• _Work order_
Give back the listing word for word, from top to bottom.

• _Data extract_
★ ★ ★ ★
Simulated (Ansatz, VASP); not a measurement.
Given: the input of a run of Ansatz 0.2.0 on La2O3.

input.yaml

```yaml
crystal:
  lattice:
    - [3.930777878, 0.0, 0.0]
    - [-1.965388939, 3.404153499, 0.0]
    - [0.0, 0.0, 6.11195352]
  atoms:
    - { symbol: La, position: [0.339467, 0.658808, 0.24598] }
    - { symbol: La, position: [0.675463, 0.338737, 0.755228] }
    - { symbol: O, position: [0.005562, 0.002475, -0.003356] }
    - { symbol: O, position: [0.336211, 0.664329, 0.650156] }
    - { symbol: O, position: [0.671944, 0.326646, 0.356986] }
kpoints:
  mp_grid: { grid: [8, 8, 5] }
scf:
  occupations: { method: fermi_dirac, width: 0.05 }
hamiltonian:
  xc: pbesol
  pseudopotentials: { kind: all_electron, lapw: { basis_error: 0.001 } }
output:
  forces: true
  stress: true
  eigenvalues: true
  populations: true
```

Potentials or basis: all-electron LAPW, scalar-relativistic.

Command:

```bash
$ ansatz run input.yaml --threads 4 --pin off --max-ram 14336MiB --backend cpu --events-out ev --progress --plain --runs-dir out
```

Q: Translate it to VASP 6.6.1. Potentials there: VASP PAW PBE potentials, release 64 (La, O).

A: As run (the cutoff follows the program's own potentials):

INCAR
★ ★ ★ ★

• _Exercise response_
Simulated (Ansatz, VASP); not a measurement.
Given: the input of a run of Ansatz 0.2.0 on La2O3.

input.yaml

```yaml
crystal:
  lattice:
    - [3.930777878, 0.0, 0.0]
    - [-1.965388939, 3.404153499, 0.0]
    - [0.0, 0.0, 6.11195352]
  atoms:
    - { symbol: La, position: [0.339467, 0.658808, 0.24598] }
    - { symbol: La, position: [0.675463, 0.338737, 0.755228] }
    - { symbol: O, position: [0.005562, 0.002475, -0.003356] }
    - { symbol: O, position: [0.336211, 0.664329, 0.650156] }
    - { symbol: O, position: [0.671944, 0.326646, 0.356986] }
kpoints:
  mp_grid: { grid: [8, 8, 5] }
scf:
  occupations: { method: fermi_dirac, width: 0.05 }
hamiltonian:
  xc: pbesol
  pseudopotentials: { kind: all_electron, lapw: { basis_error: 0.001 } }
output:
  forces: true
  stress: true
  eigenvalues: true
  populations: true
```

Potentials or basis: all-electron LAPW, scalar-relativistic.

Command:

```bash
$ ansatz run input.yaml --threads 4 --pin off --max-ram 14336MiB --backend cpu --events-out ev --progress --plain --runs-dir out
```

Q: Translate it to VASP 6.6.1. Potentials there: VASP PAW PBE potentials, release 64 (La, O).

A: As run (the cutoff follows the program's own potentials):

INCAR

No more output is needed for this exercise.